- Opening Delimiter -
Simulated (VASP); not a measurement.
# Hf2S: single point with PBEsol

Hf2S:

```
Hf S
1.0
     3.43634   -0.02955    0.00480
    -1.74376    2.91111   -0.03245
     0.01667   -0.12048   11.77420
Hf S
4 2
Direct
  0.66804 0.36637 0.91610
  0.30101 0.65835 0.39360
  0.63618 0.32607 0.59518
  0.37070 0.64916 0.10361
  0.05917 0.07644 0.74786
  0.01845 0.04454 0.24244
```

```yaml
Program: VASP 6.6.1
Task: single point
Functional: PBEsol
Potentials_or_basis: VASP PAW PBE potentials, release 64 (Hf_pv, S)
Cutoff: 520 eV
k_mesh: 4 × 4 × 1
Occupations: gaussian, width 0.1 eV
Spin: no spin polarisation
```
- Closing Delimiter -

■ REQUIREMENT ■
Could you retype all of the entries, leaving every character unchanged?

■ SOLUTION ■
Simulated (VASP); not a measurement.
# Hf2S: single point with PBEsol

Hf2S:

```
Hf S
1.0
     3.43634   -0.02955    0.00480
    -1.74376    2.91111   -0.03245
     0.01667   -0.12048   11.77420
Hf S
4 2
Direct
  0.66804 0.36637 0.91610
  0.30101 0.65835 0.39360
  0.63618 0.32607 0.59518
  0.37070 0.64916 0.10361
  0.05917 0.07644 0.74786
  0.01845 0.04454 0.24244
```

```yaml
Program: VASP 6.6.1
Task: single point
Functional: PBEsol
Potentials_or_basis: VASP PAW PBE potentials, release 64 (Hf_pv, S)
Cutoff: 520 eV
k_mesh: 4 × 4 × 1
Occupations: gaussian, width 0.1 eV
Spin: no spin polarisation
```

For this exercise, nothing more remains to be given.